TASK ITEM
Set down every line of the data, unchanged and complete.

========

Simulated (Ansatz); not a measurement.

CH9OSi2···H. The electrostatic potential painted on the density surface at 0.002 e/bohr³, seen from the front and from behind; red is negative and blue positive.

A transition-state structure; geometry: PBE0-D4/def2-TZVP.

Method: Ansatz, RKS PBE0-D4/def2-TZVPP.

========

EXERCISE RESPONSE
Simulated (Ansatz); not a measurement.

CH9OSi2···H. The electrostatic potential painted on the density surface at 0.002 e/bohr³, seen from the front and from behind; red is negative and blue positive.

A transition-state structure; geometry: PBE0-D4/def2-TZVP.

Method: Ansatz, RKS PBE0-D4/def2-TZVPP.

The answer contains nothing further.